- **RECORDED INFORMATION**:
========

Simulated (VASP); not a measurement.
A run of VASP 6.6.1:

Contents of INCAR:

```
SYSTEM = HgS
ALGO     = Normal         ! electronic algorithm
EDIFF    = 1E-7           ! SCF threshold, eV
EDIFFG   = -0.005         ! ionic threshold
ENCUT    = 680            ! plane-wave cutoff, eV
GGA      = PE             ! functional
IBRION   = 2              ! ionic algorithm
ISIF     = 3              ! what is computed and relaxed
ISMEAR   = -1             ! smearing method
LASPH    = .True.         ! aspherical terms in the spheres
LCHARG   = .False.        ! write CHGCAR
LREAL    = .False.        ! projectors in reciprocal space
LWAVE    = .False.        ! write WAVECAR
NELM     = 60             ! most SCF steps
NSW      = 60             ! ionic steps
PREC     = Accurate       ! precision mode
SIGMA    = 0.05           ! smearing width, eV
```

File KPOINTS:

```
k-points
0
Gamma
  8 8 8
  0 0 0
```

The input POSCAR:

========

All of the entries need to be reproduced exactly; please write them out.

- **EXERCISE RESULT**:
Simulated (VASP); not a measurement.
A run of VASP 6.6.1:

Contents of INCAR:

```
SYSTEM = HgS
ALGO     = Normal         ! electronic algorithm
EDIFF    = 1E-7           ! SCF threshold, eV
EDIFFG   = -0.005         ! ionic threshold
ENCUT    = 680            ! plane-wave cutoff, eV
GGA      = PE             ! functional
IBRION   = 2              ! ionic algorithm
ISIF     = 3              ! what is computed and relaxed
ISMEAR   = -1             ! smearing method
LASPH    = .True.         ! aspherical terms in the spheres
LCHARG   = .False.        ! write CHGCAR
LREAL    = .False.        ! projectors in reciprocal space
LWAVE    = .False.        ! write WAVECAR
NELM     = 60             ! most SCF steps
NSW      = 60             ! ionic steps
PREC     = Accurate       ! precision mode
SIGMA    = 0.05           ! smearing width, eV
```

File KPOINTS:

```
k-points
0
Gamma
  8 8 8
  0 0 0
```

The input POSCAR:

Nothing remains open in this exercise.